REQUIRED ACTION >> Stop after the line with "# Be6O6Lu3Pb6, a"; until then, please copy every line of the records word for word from the first.

════════

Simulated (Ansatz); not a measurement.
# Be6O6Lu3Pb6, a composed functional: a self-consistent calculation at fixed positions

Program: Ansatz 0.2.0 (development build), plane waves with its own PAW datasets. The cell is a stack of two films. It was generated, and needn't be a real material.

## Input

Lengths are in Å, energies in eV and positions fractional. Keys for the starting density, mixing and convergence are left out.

════════

EXERCISE RESULT >>
Simulated (Ansatz); not a measurement.
# Be6O6Lu3Pb6, a composed functional: a self-consistent calculation at fixed positions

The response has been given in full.